**Extracted information:**
___

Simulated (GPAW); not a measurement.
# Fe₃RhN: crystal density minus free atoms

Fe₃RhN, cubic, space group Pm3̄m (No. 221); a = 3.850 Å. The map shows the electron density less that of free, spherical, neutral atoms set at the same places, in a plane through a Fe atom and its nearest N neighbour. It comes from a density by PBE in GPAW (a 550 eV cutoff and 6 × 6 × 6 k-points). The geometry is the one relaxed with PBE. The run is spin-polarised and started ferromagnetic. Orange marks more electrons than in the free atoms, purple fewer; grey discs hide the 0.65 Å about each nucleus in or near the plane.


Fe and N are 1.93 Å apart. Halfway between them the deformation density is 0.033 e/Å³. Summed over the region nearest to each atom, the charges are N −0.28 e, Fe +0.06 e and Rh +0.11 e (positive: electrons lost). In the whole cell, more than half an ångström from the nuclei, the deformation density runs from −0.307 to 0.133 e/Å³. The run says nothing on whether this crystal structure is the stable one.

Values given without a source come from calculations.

___

Repeat the lines from the first one in the records through the line containing "# Fe₃RhN: crystal density minus free atoms", exactly as written, and nothing else.

**Answer area:**
Simulated (GPAW); not a measurement.
# Fe₃RhN: crystal density minus free atoms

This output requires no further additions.